(EXERCISE): Set down word for word each line from the start of the listing through the line that contains "at 1.83 Å |", both included.

(RECORD EXCERPTS):
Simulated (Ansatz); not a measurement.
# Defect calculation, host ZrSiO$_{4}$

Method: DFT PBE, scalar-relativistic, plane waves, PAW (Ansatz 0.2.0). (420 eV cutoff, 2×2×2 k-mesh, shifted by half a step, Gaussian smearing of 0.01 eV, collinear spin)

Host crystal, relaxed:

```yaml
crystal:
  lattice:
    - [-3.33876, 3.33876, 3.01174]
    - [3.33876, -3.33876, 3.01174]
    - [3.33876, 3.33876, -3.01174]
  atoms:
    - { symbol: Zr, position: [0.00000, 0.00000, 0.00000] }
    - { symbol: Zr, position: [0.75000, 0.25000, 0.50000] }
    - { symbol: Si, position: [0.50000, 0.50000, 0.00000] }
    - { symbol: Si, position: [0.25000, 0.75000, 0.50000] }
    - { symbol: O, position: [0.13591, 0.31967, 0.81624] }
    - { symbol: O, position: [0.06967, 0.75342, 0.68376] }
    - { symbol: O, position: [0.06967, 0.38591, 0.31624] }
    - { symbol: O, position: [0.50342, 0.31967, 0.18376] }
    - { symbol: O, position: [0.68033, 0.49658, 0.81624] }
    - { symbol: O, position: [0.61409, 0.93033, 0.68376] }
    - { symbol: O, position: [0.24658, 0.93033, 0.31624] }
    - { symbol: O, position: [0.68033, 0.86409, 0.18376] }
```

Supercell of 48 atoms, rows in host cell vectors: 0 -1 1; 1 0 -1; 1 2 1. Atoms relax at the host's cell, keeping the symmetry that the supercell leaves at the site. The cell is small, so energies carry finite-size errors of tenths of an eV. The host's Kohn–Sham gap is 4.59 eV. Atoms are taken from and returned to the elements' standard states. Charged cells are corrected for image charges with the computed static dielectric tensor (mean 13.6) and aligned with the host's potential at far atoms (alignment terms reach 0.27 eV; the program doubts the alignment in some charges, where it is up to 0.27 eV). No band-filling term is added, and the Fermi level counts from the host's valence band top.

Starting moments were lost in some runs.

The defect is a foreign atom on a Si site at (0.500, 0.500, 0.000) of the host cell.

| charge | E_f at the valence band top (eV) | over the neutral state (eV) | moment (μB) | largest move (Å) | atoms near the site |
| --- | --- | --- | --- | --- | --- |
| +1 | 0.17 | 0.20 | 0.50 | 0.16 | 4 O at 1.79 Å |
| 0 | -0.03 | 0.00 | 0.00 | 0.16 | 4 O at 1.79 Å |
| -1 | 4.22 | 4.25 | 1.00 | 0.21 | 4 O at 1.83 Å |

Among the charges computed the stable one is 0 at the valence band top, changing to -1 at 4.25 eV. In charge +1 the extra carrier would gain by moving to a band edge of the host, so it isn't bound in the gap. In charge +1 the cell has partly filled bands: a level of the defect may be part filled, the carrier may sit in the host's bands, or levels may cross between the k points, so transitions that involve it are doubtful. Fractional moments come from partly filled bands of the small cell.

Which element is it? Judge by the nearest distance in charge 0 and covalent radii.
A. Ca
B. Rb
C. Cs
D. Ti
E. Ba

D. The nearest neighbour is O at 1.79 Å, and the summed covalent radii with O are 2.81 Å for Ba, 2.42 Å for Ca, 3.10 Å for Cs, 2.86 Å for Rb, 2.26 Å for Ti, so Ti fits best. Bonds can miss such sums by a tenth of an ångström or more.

(WORKED SOLUTION):
Simulated (Ansatz); not a measurement.
# Defect calculation, host ZrSiO$_{4}$

Method: DFT PBE, scalar-relativistic, plane waves, PAW (Ansatz 0.2.0). (420 eV cutoff, 2×2×2 k-mesh, shifted by half a step, Gaussian smearing of 0.01 eV, collinear spin)

Host crystal, relaxed:

```yaml
crystal:
  lattice:
    - [-3.33876, 3.33876, 3.01174]
    - [3.33876, -3.33876, 3.01174]
    - [3.33876, 3.33876, -3.01174]
  atoms:
    - { symbol: Zr, position: [0.00000, 0.00000, 0.00000] }
    - { symbol: Zr, position: [0.75000, 0.25000, 0.50000] }
    - { symbol: Si, position: [0.50000, 0.50000, 0.00000] }
    - { symbol: Si, position: [0.25000, 0.75000, 0.50000] }
    - { symbol: O, position: [0.13591, 0.31967, 0.81624] }
    - { symbol: O, position: [0.06967, 0.75342, 0.68376] }
    - { symbol: O, position: [0.06967, 0.38591, 0.31624] }
    - { symbol: O, position: [0.50342, 0.31967, 0.18376] }
    - { symbol: O, position: [0.68033, 0.49658, 0.81624] }
    - { symbol: O, position: [0.61409, 0.93033, 0.68376] }
    - { symbol: O, position: [0.24658, 0.93033, 0.31624] }
    - { symbol: O, position: [0.68033, 0.86409, 0.18376] }
```

Supercell of 48 atoms, rows in host cell vectors: 0 -1 1; 1 0 -1; 1 2 1. Atoms relax at the host's cell, keeping the symmetry that the supercell leaves at the site. The cell is small, so energies carry finite-size errors of tenths of an eV. The host's Kohn–Sham gap is 4.59 eV. Atoms are taken from and returned to the elements' standard states. Charged cells are corrected for image charges with the computed static dielectric tensor (mean 13.6) and aligned with the host's potential at far atoms (alignment terms reach 0.27 eV; the program doubts the alignment in some charges, where it is up to 0.27 eV). No band-filling term is added, and the Fermi level counts from the host's valence band top.

Starting moments were lost in some runs.

The defect is a foreign atom on a Si site at (0.500, 0.500, 0.000) of the host cell.

| charge | E_f at the valence band top (eV) | over the neutral state (eV) | moment (μB) | largest move (Å) | atoms near the site |
| --- | --- | --- | --- | --- | --- |
| +1 | 0.17 | 0.20 | 0.50 | 0.16 | 4 O at 1.79 Å |
| 0 | -0.03 | 0.00 | 0.00 | 0.16 | 4 O at 1.79 Å |
| -1 | 4.22 | 4.25 | 1.00 | 0.21 | 4 O at 1.83 Å |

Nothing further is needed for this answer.